**Available data:**
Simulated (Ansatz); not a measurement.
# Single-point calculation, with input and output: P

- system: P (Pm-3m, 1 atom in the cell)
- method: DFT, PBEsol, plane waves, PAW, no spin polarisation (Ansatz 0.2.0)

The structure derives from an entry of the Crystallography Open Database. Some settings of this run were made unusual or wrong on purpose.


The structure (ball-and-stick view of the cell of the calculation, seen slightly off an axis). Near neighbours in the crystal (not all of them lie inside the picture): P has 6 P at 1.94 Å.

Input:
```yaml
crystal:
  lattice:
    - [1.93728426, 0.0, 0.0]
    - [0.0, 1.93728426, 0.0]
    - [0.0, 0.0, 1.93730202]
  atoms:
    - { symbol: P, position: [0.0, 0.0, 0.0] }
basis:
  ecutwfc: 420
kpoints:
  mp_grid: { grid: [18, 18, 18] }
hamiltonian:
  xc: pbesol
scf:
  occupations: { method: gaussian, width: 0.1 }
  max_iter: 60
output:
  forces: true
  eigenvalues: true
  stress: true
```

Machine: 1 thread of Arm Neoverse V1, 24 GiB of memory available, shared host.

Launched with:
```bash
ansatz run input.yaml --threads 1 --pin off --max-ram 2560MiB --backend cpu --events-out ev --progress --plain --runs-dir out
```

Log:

**Assigned task:** What is needed is an exact copy of the entries from their first line down to the line with "- method: DFT, PBEsol, plane", that line included, and nothing beyond it.

**Task result:**
Simulated (Ansatz); not a measurement.
# Single-point calculation, with input and output: P

- system: P (Pm-3m, 1 atom in the cell)
- method: DFT, PBEsol, plane waves, PAW, no spin polarisation (Ansatz 0.2.0)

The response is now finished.